* * * *

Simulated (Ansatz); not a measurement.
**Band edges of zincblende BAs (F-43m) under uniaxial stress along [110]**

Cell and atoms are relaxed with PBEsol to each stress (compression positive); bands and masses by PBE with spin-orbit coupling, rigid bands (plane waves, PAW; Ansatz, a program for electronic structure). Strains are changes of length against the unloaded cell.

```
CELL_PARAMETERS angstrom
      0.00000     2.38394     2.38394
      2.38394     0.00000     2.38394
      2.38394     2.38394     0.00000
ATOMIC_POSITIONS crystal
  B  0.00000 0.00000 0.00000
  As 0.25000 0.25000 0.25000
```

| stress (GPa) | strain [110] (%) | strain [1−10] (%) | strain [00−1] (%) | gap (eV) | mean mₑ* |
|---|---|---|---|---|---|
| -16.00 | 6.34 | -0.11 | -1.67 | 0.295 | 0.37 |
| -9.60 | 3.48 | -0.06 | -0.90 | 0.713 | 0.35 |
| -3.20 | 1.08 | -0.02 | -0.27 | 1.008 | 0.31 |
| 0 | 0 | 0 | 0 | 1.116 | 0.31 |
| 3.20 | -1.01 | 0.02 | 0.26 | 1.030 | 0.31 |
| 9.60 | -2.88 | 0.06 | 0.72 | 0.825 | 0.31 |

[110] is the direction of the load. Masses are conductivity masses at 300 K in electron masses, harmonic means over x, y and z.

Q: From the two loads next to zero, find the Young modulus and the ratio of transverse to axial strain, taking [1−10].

* * * *

**Work order**
In the listing above, start at the line with "0.295 | 0.37 |", go on through the line with "[110] is the", and copy each of those lines exactly; leave out all the rest.

**Task answer**
| -16.00 | 6.34 | -0.11 | -1.67 | 0.295 | 0.37 |
| -9.60 | 3.48 | -0.06 | -0.90 | 0.713 | 0.35 |
| -3.20 | 1.08 | -0.02 | -0.27 | 1.008 | 0.31 |
| 0 | 0 | 0 | 0 | 1.116 | 0.31 |
| 3.20 | -1.01 | 0.02 | 0.26 | 1.030 | 0.31 |
| 9.60 | -2.88 | 0.06 | 0.72 | 0.825 | 0.31 |

[110] is the direction of the load. Masses are conductivity masses at 300 K in electron masses, harmonic means over x, y and z.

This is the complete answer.